* _Work request_
Return only the lines running from the top of the entries to the line with "An O interstitial, placed", inclusive, exactly as written.

*** Opening Information supplied ***
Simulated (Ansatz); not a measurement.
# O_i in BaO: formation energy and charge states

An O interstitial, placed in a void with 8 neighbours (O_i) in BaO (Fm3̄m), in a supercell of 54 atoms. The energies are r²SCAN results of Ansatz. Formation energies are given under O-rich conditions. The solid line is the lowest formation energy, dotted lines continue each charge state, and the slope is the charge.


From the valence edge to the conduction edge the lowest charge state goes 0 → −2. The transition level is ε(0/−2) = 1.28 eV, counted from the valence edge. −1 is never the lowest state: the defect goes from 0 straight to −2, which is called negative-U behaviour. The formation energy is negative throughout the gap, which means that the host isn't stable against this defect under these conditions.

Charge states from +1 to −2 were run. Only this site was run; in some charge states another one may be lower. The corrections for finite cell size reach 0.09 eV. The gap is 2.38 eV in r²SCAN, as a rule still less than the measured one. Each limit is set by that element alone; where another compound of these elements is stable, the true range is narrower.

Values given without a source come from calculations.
*** Closing Information supplied ***

* _Written reply_
Simulated (Ansatz); not a measurement.
# O_i in BaO: formation energy and charge states

An O interstitial, placed in a void with 8 neighbours (O_i) in BaO (Fm3̄m), in a supercell of 54 atoms. The energies are r²SCAN results of Ansatz. Formation energies are given under O-rich conditions. The solid line is the lowest formation energy, dotted lines continue each charge state, and the slope is the charge.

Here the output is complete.